++++++++++++++++++++

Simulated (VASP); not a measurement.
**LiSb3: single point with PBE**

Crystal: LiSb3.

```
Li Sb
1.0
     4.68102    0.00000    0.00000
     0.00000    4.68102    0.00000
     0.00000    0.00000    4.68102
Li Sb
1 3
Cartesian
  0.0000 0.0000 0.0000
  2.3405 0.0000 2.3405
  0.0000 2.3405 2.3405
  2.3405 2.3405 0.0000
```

++++++++++++++++++++

Task item:
Reproduce the material while keeping each line exactly as it was written.

Your solution:
Simulated (VASP); not a measurement.
**LiSb3: single point with PBE**

Crystal: LiSb3.

```
Li Sb
1.0
     4.68102    0.00000    0.00000
     0.00000    4.68102    0.00000
     0.00000    0.00000    4.68102
Li Sb
1 3
Cartesian
  0.0000 0.0000 0.0000
  2.3405 0.0000 2.3405
  0.0000 2.3405 2.3405
  2.3405 2.3405 0.0000
```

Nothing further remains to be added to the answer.